EXERCISE: Lines from the top of the entries through the line that has "energy released by relaxation: 17.37 eV" must be duplicated exactly, and no others.

RECORDED INFORMATION:
■ ■ ■ ■ ■ ■ ■

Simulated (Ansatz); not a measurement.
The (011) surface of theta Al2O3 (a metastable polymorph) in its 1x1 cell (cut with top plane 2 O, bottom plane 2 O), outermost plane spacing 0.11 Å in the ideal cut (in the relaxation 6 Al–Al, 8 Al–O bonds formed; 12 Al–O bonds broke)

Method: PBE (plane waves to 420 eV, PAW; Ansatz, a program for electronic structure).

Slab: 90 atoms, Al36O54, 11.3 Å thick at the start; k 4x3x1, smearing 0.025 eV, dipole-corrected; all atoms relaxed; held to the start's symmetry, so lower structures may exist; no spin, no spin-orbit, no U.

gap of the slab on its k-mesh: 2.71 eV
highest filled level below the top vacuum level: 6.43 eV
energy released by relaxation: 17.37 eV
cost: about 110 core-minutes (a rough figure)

■ ■ ■ ■ ■ ■ ■

TASK RESULT:
Simulated (Ansatz); not a measurement.
The (011) surface of theta Al2O3 (a metastable polymorph) in its 1x1 cell (cut with top plane 2 O, bottom plane 2 O), outermost plane spacing 0.11 Å in the ideal cut (in the relaxation 6 Al–Al, 8 Al–O bonds formed; 12 Al–O bonds broke)

Method: PBE (plane waves to 420 eV, PAW; Ansatz, a program for electronic structure).

Slab: 90 atoms, Al36O54, 11.3 Å thick at the start; k 4x3x1, smearing 0.025 eV, dipole-corrected; all atoms relaxed; held to the start's symmetry, so lower structures may exist; no spin, no spin-orbit, no U.

gap of the slab on its k-mesh: 2.71 eV
highest filled level below the top vacuum level: 6.43 eV
energy released by relaxation: 17.37 eV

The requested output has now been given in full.